= Assignment =
From the line with "Functional | revPBE |" through the line with "spin polarisation |", inclusive, return each line of the data below exactly and leave the rest out.

= Dataset records =
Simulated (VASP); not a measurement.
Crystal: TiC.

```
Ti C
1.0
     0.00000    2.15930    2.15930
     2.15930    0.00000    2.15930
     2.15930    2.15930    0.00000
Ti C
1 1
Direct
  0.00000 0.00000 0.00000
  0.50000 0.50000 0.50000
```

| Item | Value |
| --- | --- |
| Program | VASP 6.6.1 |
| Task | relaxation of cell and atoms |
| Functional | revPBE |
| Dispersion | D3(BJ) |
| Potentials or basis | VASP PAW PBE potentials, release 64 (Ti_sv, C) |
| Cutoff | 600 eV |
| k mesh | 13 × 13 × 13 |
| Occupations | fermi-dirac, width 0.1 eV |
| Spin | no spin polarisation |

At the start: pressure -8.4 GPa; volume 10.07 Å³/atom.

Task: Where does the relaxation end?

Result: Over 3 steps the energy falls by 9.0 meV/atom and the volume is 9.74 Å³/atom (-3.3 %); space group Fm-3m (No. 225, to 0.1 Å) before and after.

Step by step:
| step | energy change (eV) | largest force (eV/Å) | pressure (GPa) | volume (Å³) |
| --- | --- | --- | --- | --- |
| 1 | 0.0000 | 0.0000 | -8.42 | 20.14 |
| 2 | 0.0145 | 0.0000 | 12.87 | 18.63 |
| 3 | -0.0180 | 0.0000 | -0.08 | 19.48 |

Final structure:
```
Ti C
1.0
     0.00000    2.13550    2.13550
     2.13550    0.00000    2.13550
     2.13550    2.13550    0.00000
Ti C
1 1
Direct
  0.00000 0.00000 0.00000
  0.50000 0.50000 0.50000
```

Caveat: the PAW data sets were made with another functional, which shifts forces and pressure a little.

= Answer space =
| Functional | revPBE |
| Dispersion | D3(BJ) |
| Potentials or basis | VASP PAW PBE potentials, release 64 (Ti_sv, C) |
| Cutoff | 600 eV |
| k mesh | 13 × 13 × 13 |
| Occupations | fermi-dirac, width 0.1 eV |
| Spin | no spin polarisation |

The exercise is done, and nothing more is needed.